Work instruction:
Your answer should consist solely of the lines from the first line of the data through the line with "System of this", each reproduced exactly.

Listed records:
------------------------------------------------

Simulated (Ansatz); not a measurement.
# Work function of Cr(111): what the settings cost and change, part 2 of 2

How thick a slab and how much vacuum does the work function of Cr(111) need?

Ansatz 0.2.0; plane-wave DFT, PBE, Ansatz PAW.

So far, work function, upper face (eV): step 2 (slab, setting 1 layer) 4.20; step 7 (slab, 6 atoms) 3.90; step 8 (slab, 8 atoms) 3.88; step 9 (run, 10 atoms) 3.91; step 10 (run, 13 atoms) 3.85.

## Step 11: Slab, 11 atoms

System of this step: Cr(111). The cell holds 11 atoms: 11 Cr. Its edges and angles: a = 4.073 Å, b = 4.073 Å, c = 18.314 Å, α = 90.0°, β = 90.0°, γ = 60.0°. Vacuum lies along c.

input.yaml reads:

------------------------------------------------

Solution:
Simulated (Ansatz); not a measurement.
# Work function of Cr(111): what the settings cost and change, part 2 of 2

How thick a slab and how much vacuum does the work function of Cr(111) need?

Ansatz 0.2.0; plane-wave DFT, PBE, Ansatz PAW.

So far, work function, upper face (eV): step 2 (slab, setting 1 layer) 4.20; step 7 (slab, 6 atoms) 3.90; step 8 (slab, 8 atoms) 3.88; step 9 (run, 10 atoms) 3.91; step 10 (run, 13 atoms) 3.85.

## Step 11: Slab, 11 atoms

System of this step: Cr(111). The cell holds 11 atoms: 11 Cr. Its edges and angles: a = 4.073 Å, b = 4.073 Å, c = 18.314 Å, α = 90.0°, β = 90.0°, γ = 60.0°. Vacuum lies along c.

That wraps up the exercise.